------------------------

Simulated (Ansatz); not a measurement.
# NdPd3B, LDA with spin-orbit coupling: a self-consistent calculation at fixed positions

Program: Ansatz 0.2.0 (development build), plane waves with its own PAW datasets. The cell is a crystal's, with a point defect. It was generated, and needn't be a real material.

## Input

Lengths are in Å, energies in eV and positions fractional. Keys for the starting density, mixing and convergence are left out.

------------------------

REQUIREMENT: With nothing left out, print the data above exactly.

WRITTEN ANSWER:
Simulated (Ansatz); not a measurement.
# NdPd3B, LDA with spin-orbit coupling: a self-consistent calculation at fixed positions

Program: Ansatz 0.2.0 (development build), plane waves with its own PAW datasets. The cell is a crystal's, with a point defect. It was generated, and needn't be a real material.

## Input

Lengths are in Å, energies in eV and positions fractional. Keys for the starting density, mixing and convergence are left out.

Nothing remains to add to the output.